▶ [BRIEF]: The entries are to be written out again with no differences.

▶ [LISTED ENTRIES]:
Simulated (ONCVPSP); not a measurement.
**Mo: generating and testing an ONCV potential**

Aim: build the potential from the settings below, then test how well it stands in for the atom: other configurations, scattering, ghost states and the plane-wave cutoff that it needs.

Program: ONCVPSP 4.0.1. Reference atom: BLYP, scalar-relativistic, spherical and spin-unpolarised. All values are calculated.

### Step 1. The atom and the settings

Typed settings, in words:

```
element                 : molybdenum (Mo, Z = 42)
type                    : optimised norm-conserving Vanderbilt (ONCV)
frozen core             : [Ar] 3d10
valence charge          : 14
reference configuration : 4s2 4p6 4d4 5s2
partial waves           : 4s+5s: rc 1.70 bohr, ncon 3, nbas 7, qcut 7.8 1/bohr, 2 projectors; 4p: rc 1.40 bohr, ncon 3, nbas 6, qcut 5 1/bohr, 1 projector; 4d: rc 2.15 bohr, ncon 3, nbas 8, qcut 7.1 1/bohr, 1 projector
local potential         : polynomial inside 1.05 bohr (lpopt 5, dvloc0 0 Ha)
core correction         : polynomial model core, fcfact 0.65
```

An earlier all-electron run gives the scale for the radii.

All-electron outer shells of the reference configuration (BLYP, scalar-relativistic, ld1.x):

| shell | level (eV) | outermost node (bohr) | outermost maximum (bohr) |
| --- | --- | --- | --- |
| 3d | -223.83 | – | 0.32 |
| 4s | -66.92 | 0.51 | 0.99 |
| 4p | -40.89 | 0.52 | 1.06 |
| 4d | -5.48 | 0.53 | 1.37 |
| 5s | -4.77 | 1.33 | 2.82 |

▶ [WRITTEN RESPONSE]:
Simulated (ONCVPSP); not a measurement.
**Mo: generating and testing an ONCV potential**

Aim: build the potential from the settings below, then test how well it stands in for the atom: other configurations, scattering, ghost states and the plane-wave cutoff that it needs.

Program: ONCVPSP 4.0.1. Reference atom: BLYP, scalar-relativistic, spherical and spin-unpolarised. All values are calculated.

### Step 1. The atom and the settings

Typed settings, in words:

```
element                 : molybdenum (Mo, Z = 42)
type                    : optimised norm-conserving Vanderbilt (ONCV)
frozen core             : [Ar] 3d10
valence charge          : 14
reference configuration : 4s2 4p6 4d4 5s2
partial waves           : 4s+5s: rc 1.70 bohr, ncon 3, nbas 7, qcut 7.8 1/bohr, 2 projectors; 4p: rc 1.40 bohr, ncon 3, nbas 6, qcut 5 1/bohr, 1 projector; 4d: rc 2.15 bohr, ncon 3, nbas 8, qcut 7.1 1/bohr, 1 projector
local potential         : polynomial inside 1.05 bohr (lpopt 5, dvloc0 0 Ha)
core correction         : polynomial model core, fcfact 0.65
```

An earlier all-electron run gives the scale for the radii.

All-electron outer shells of the reference configuration (BLYP, scalar-relativistic, ld1.x):

| shell | level (eV) | outermost node (bohr) | outermost maximum (bohr) |
| --- | --- | --- | --- |
| 3d | -223.83 | – | 0.32 |
| 4s | -66.92 | 0.51 | 0.99 |
| 4p | -40.89 | 0.52 | 1.06 |
| 4d | -5.48 | 0.53 | 1.37 |
| 5s | -4.77 | 1.33 | 2.82 |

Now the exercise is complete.